EXTRACTED DATA:
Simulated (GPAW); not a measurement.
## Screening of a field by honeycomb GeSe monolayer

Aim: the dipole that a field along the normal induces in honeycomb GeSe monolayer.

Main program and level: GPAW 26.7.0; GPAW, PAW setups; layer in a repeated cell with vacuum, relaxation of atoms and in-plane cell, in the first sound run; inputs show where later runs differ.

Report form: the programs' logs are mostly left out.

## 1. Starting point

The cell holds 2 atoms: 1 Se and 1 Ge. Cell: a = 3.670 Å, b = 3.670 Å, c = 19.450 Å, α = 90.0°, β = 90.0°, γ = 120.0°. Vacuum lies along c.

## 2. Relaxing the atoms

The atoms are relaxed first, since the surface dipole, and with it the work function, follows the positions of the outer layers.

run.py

WORK REQUEST:
Write down exactly the span of lines above from the one containing "## 2. Relaxing the atoms" to the one containing "The atoms are", both ends included.

WRITTEN REPLY:
## 2. Relaxing the atoms

The atoms are relaxed first, since the surface dipole, and with it the work function, follows the positions of the outer layers.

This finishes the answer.